- [Brief] Please output, without any change, the lines of the material below from the very first through the one with "Substrate: p-type. Trap spectrum: flat.".

- [Supplied material]
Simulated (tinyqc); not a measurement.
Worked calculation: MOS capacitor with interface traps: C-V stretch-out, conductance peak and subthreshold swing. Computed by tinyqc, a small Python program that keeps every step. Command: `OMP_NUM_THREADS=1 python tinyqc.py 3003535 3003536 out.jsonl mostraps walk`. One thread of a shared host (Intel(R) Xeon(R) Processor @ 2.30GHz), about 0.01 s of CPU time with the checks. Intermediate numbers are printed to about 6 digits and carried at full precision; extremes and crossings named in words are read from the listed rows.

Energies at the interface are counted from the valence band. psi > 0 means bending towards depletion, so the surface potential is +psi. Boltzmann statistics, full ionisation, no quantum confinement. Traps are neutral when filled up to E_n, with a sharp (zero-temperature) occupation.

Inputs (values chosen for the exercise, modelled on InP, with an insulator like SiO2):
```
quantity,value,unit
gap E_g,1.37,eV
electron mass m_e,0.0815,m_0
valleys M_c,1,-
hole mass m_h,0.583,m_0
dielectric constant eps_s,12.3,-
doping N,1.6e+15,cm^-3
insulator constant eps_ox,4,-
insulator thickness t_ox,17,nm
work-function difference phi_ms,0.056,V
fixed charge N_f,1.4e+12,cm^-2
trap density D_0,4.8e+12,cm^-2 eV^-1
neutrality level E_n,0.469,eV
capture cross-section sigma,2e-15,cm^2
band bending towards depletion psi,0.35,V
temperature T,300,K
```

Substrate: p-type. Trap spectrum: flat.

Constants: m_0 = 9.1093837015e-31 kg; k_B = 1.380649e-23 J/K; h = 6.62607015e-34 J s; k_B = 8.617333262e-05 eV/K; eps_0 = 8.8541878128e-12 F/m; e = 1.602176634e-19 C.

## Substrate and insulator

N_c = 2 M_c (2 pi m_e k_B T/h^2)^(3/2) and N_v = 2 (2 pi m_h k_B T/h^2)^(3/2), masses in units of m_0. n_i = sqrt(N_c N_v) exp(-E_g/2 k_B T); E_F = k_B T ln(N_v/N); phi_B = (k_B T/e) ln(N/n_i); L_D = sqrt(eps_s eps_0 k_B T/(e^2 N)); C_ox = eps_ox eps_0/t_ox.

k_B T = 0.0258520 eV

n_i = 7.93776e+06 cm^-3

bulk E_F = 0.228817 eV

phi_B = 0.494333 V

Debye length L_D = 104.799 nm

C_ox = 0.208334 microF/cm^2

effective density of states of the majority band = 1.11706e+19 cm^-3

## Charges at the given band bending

- [Problem solution]
Simulated (tinyqc); not a measurement.
Worked calculation: MOS capacitor with interface traps: C-V stretch-out, conductance peak and subthreshold swing. Computed by tinyqc, a small Python program that keeps every step. Command: `OMP_NUM_THREADS=1 python tinyqc.py 3003535 3003536 out.jsonl mostraps walk`. One thread of a shared host (Intel(R) Xeon(R) Processor @ 2.30GHz), about 0.01 s of CPU time with the checks. Intermediate numbers are printed to about 6 digits and carried at full precision; extremes and crossings named in words are read from the listed rows.

Energies at the interface are counted from the valence band. psi > 0 means bending towards depletion, so the surface potential is +psi. Boltzmann statistics, full ionisation, no quantum confinement. Traps are neutral when filled up to E_n, with a sharp (zero-temperature) occupation.

Inputs (values chosen for the exercise, modelled on InP, with an insulator like SiO2):
```
quantity,value,unit
gap E_g,1.37,eV
electron mass m_e,0.0815,m_0
valleys M_c,1,-
hole mass m_h,0.583,m_0
dielectric constant eps_s,12.3,-
doping N,1.6e+15,cm^-3
insulator constant eps_ox,4,-
insulator thickness t_ox,17,nm
work-function difference phi_ms,0.056,V
fixed charge N_f,1.4e+12,cm^-2
trap density D_0,4.8e+12,cm^-2 eV^-1
neutrality level E_n,0.469,eV
capture cross-section sigma,2e-15,cm^2
band bending towards depletion psi,0.35,V
temperature T,300,K
```

Substrate: p-type. Trap spectrum: flat.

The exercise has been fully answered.